Segment Start: Extracted information
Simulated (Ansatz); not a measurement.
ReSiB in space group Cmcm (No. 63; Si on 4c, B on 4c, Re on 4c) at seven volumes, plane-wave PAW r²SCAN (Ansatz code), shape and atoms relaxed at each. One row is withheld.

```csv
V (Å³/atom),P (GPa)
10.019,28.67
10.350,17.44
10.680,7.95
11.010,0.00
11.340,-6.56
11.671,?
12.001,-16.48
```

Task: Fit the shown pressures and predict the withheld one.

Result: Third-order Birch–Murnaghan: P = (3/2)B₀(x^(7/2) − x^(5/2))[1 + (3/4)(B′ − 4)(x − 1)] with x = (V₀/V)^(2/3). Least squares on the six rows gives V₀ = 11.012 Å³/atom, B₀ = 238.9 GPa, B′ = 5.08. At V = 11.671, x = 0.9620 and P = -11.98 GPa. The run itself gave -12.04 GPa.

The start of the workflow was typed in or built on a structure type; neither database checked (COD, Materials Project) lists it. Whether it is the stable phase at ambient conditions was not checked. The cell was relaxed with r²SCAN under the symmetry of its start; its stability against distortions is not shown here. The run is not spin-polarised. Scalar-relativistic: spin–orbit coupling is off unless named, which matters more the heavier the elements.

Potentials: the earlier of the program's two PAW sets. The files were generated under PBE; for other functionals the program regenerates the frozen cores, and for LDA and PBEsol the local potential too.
Segment End: Extracted information

**Work item**
Give an exact copy of the lines above from the line with "Task: Fit the" up to and including the line with "Result: Third-order Birch–Murnaghan: P", and leave everything else out.

**Answer section**
Task: Fit the shown pressures and predict the withheld one.

Result: Third-order Birch–Murnaghan: P = (3/2)B₀(x^(7/2) − x^(5/2))[1 + (3/4)(B′ − 4)(x − 1)] with x = (V₀/V)^(2/3). Least squares on the six rows gives V₀ = 11.012 Å³/atom, B₀ = 238.9 GPa, B′ = 5.08. At V = 11.671, x = 0.9620 and P = -11.98 GPa. The run itself gave -12.04 GPa.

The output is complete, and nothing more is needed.